▶ _EXTRACTED DATA_:
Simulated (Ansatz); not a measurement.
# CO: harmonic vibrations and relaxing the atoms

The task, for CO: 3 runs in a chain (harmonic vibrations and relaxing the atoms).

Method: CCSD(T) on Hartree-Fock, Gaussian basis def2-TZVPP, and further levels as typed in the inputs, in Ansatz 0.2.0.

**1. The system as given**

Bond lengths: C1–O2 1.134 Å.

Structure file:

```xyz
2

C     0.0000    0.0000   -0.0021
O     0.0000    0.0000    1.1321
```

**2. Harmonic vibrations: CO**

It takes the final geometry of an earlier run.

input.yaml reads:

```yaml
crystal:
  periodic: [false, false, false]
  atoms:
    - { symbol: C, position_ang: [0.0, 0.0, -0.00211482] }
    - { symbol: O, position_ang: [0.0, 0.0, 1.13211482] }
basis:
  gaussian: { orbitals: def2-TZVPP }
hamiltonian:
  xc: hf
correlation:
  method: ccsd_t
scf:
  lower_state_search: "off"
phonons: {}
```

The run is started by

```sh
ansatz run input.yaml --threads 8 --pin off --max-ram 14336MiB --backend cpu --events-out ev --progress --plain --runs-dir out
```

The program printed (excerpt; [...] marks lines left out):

▶ _ASSIGNED TASK_:
Each entry above is to be repeated exactly as it appears.

▶ _TASK RESULT_:
Simulated (Ansatz); not a measurement.
# CO: harmonic vibrations and relaxing the atoms

The task, for CO: 3 runs in a chain (harmonic vibrations and relaxing the atoms).

Method: CCSD(T) on Hartree-Fock, Gaussian basis def2-TZVPP, and further levels as typed in the inputs, in Ansatz 0.2.0.

**1. The system as given**

Bond lengths: C1–O2 1.134 Å.

Structure file:

```xyz
2

C     0.0000    0.0000   -0.0021
O     0.0000    0.0000    1.1321
```

**2. Harmonic vibrations: CO**

It takes the final geometry of an earlier run.

input.yaml reads:

```yaml
crystal:
  periodic: [false, false, false]
  atoms:
    - { symbol: C, position_ang: [0.0, 0.0, -0.00211482] }
    - { symbol: O, position_ang: [0.0, 0.0, 1.13211482] }
basis:
  gaussian: { orbitals: def2-TZVPP }
hamiltonian:
  xc: hf
correlation:
  method: ccsd_t
scf:
  lower_state_search: "off"
phonons: {}
```

The run is started by

```sh
ansatz run input.yaml --threads 8 --pin off --max-ram 14336MiB --backend cpu --events-out ev --progress --plain --runs-dir out
```

The program printed (excerpt; [...] marks lines left out):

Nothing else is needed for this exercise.